Activity:
Take down each entry exactly as written.

Data section:
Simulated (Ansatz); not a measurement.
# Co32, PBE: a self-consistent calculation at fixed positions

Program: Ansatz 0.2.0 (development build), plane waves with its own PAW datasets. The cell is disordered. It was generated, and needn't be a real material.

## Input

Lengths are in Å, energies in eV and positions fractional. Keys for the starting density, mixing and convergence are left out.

Answer box:
Simulated (Ansatz); not a measurement.
# Co32, PBE: a self-consistent calculation at fixed positions

Program: Ansatz 0.2.0 (development build), plane waves with its own PAW datasets. The cell is disordered. It was generated, and needn't be a real material.

## Input

Lengths are in Å, energies in eV and positions fractional. Keys for the starting density, mixing and convergence are left out.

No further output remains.